**Exercise:** Nothing in the records may be left out or reworded; return them exactly.

************

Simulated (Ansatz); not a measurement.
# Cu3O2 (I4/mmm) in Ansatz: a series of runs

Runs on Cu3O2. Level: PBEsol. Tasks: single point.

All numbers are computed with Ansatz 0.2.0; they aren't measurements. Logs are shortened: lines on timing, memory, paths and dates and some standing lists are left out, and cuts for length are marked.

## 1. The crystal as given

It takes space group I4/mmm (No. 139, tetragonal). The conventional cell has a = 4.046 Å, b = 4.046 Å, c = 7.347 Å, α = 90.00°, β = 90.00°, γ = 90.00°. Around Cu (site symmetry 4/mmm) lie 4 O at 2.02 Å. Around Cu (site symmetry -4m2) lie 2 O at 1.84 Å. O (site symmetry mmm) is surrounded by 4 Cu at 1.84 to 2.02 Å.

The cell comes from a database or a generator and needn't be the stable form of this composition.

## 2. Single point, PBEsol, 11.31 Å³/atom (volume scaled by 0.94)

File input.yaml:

************

**Answer section:**
Simulated (Ansatz); not a measurement.
# Cu3O2 (I4/mmm) in Ansatz: a series of runs

Runs on Cu3O2. Level: PBEsol. Tasks: single point.

All numbers are computed with Ansatz 0.2.0; they aren't measurements. Logs are shortened: lines on timing, memory, paths and dates and some standing lists are left out, and cuts for length are marked.

## 1. The crystal as given

It takes space group I4/mmm (No. 139, tetragonal). The conventional cell has a = 4.046 Å, b = 4.046 Å, c = 7.347 Å, α = 90.00°, β = 90.00°, γ = 90.00°. Around Cu (site symmetry 4/mmm) lie 4 O at 2.02 Å. Around Cu (site symmetry -4m2) lie 2 O at 1.84 Å. O (site symmetry mmm) is surrounded by 4 Cu at 1.84 to 2.02 Å.

The cell comes from a database or a generator and needn't be the stable form of this composition.

## 2. Single point, PBEsol, 11.31 Å³/atom (volume scaled by 0.94)

File input.yaml:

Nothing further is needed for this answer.